## WORK ORDER
Nothing after the line containing "The program refuses" belongs in the answer; write out exactly every line from the start of the material up to it, including it.

*** Opening of PROVIDED MATERIAL ***

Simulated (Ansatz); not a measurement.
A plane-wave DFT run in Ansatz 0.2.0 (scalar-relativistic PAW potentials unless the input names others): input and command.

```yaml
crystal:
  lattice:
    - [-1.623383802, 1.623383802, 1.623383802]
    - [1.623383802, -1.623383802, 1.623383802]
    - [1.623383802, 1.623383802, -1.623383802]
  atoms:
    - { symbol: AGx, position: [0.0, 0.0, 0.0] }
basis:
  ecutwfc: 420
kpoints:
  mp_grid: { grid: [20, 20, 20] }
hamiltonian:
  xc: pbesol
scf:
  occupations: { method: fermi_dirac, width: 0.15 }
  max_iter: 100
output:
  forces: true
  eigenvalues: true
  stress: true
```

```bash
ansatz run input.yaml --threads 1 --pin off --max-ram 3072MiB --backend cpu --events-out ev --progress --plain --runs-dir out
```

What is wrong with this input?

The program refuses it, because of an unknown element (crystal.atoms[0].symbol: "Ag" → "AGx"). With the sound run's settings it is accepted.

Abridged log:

*** Close of PROVIDED MATERIAL ***

## ANSWER SPACE
Simulated (Ansatz); not a measurement.
A plane-wave DFT run in Ansatz 0.2.0 (scalar-relativistic PAW potentials unless the input names others): input and command.

```yaml
crystal:
  lattice:
    - [-1.623383802, 1.623383802, 1.623383802]
    - [1.623383802, -1.623383802, 1.623383802]
    - [1.623383802, 1.623383802, -1.623383802]
  atoms:
    - { symbol: AGx, position: [0.0, 0.0, 0.0] }
basis:
  ecutwfc: 420
kpoints:
  mp_grid: { grid: [20, 20, 20] }
hamiltonian:
  xc: pbesol
scf:
  occupations: { method: fermi_dirac, width: 0.15 }
  max_iter: 100
output:
  forces: true
  eigenvalues: true
  stress: true
```

```bash
ansatz run input.yaml --threads 1 --pin off --max-ram 3072MiB --backend cpu --events-out ev --progress --plain --runs-dir out
```

What is wrong with this input?

The program refuses it, because of an unknown element (crystal.atoms[0].symbol: "Ag" → "AGx"). With the sound run's settings it is accepted.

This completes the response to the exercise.